:: EXERCISE ::
A faithful transcription of the entries below is required.

:: DATA LISTING ::
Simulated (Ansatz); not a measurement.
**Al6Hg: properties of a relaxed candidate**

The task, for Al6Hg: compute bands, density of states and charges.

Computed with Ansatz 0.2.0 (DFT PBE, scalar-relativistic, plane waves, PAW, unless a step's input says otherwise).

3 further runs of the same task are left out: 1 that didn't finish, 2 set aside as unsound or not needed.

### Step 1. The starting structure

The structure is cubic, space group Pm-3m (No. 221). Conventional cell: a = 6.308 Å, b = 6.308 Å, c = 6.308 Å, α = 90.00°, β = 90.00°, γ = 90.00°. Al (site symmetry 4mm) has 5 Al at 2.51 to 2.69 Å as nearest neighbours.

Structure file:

:: SOLUTION ::
Simulated (Ansatz); not a measurement.
**Al6Hg: properties of a relaxed candidate**

The task, for Al6Hg: compute bands, density of states and charges.

Computed with Ansatz 0.2.0 (DFT PBE, scalar-relativistic, plane waves, PAW, unless a step's input says otherwise).

3 further runs of the same task are left out: 1 that didn't finish, 2 set aside as unsound or not needed.

### Step 1. The starting structure

The structure is cubic, space group Pm-3m (No. 221). Conventional cell: a = 6.308 Å, b = 6.308 Å, c = 6.308 Å, α = 90.00°, β = 90.00°, γ = 90.00°. Al (site symmetry 4mm) has 5 Al at 2.51 to 2.69 Å as nearest neighbours.

Structure file:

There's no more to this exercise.